> [ASSIGNMENT]
From the line containing "Long-wave Fourier components" down to the line containing "2 | 2.071 | -27.1 | 0.00 |" in the records below, reproduce every line exactly, ends included, and omit all others.

'''

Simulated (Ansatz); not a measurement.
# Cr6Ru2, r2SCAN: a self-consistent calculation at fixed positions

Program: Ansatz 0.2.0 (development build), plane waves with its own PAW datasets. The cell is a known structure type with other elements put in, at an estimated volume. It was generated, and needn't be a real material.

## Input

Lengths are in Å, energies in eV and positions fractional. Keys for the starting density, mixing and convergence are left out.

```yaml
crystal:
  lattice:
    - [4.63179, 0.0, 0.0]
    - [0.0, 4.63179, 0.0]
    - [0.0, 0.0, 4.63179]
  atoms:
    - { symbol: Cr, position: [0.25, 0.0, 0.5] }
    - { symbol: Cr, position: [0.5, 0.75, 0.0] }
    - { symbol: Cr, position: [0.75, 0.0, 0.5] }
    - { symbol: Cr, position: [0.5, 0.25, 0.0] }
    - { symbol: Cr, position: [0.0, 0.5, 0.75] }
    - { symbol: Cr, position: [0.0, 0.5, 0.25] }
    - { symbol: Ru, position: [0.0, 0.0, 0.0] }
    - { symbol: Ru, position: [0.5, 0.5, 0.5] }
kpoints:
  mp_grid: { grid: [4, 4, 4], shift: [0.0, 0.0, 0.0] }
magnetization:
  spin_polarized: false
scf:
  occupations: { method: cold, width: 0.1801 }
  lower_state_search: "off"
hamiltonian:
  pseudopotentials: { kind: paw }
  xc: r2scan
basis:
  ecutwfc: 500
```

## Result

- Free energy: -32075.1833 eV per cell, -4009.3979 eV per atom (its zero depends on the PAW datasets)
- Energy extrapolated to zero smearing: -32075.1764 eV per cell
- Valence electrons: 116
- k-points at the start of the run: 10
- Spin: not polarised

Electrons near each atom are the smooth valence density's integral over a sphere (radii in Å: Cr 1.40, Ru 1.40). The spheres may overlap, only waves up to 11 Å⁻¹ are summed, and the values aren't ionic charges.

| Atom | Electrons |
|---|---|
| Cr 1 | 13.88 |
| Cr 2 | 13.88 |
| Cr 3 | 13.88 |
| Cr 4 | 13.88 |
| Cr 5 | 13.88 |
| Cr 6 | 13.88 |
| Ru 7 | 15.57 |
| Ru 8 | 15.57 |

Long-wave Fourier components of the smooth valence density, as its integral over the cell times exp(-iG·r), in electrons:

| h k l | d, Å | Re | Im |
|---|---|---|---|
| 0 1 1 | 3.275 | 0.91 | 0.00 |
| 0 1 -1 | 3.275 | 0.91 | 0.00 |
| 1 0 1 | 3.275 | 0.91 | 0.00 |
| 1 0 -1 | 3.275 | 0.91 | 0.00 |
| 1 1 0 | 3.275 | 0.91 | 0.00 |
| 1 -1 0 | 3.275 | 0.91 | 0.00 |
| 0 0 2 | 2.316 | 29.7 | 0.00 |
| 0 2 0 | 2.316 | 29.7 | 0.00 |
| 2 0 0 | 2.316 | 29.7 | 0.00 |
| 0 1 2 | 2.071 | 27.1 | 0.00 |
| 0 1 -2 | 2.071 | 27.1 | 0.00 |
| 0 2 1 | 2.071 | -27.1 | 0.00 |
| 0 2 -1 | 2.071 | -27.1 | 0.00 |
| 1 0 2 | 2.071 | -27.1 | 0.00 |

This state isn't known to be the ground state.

'''

> [PROBLEM SOLUTION]
Long-wave Fourier components of the smooth valence density, as its integral over the cell times exp(-iG·r), in electrons:

| h k l | d, Å | Re | Im |
|---|---|---|---|
| 0 1 1 | 3.275 | 0.91 | 0.00 |
| 0 1 -1 | 3.275 | 0.91 | 0.00 |
| 1 0 1 | 3.275 | 0.91 | 0.00 |
| 1 0 -1 | 3.275 | 0.91 | 0.00 |
| 1 1 0 | 3.275 | 0.91 | 0.00 |
| 1 -1 0 | 3.275 | 0.91 | 0.00 |
| 0 0 2 | 2.316 | 29.7 | 0.00 |
| 0 2 0 | 2.316 | 29.7 | 0.00 |
| 2 0 0 | 2.316 | 29.7 | 0.00 |
| 0 1 2 | 2.071 | 27.1 | 0.00 |
| 0 1 -2 | 2.071 | 27.1 | 0.00 |
| 0 2 1 | 2.071 | -27.1 | 0.00 |
| 0 2 -1 | 2.071 | -27.1 | 0.00 |
| 1 0 2 | 2.071 | -27.1 | 0.00 |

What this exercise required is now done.